» BRIEF
Which lines run from the start of the data below to the line containing "tightest end point?"? Set them down exactly, with none added.

────────────────────────────────────────

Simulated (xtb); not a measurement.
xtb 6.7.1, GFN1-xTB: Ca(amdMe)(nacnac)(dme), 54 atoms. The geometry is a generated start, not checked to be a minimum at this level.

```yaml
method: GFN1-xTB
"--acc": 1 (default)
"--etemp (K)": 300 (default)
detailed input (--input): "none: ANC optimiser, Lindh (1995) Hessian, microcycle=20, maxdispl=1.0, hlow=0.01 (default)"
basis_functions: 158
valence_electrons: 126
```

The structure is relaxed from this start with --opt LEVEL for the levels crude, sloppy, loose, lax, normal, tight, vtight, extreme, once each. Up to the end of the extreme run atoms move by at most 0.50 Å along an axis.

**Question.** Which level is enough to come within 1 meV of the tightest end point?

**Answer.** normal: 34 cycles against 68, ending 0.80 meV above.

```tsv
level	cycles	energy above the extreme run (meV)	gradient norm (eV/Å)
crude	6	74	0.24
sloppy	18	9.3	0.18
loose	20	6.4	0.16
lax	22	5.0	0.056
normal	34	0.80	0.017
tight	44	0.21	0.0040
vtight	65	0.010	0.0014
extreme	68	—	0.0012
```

────────────────────────────────────────

» ANSWER SECTION
Simulated (xtb); not a measurement.
xtb 6.7.1, GFN1-xTB: Ca(amdMe)(nacnac)(dme), 54 atoms. The geometry is a generated start, not checked to be a minimum at this level.

```yaml
method: GFN1-xTB
"--acc": 1 (default)
"--etemp (K)": 300 (default)
detailed input (--input): "none: ANC optimiser, Lindh (1995) Hessian, microcycle=20, maxdispl=1.0, hlow=0.01 (default)"
basis_functions: 158
valence_electrons: 126
```

The structure is relaxed from this start with --opt LEVEL for the levels crude, sloppy, loose, lax, normal, tight, vtight, extreme, once each. Up to the end of the extreme run atoms move by at most 0.50 Å along an axis.

**Question.** Which level is enough to come within 1 meV of the tightest end point?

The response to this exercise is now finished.